Exercise —
Copy the lines of the entries exactly, from the opening one to the one holding "Consider a (110)", and leave out everything after.

Provided records —
☆ ☆ ☆ ☆

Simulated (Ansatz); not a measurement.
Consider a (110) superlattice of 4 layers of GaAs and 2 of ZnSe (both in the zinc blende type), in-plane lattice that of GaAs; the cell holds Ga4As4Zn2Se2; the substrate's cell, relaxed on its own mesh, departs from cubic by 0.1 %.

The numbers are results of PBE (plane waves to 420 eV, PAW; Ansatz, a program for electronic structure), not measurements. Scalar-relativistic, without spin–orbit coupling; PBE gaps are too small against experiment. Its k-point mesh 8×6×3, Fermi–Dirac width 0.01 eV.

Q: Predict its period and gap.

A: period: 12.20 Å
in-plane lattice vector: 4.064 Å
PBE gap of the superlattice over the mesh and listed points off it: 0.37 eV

☆ ☆ ☆ ☆

Exercise response —
Simulated (Ansatz); not a measurement.
Consider a (110) superlattice of 4 layers of GaAs and 2 of ZnSe (both in the zinc blende type), in-plane lattice that of GaAs; the cell holds Ga4As4Zn2Se2; the substrate's cell, relaxed on its own mesh, departs from cubic by 0.1 %.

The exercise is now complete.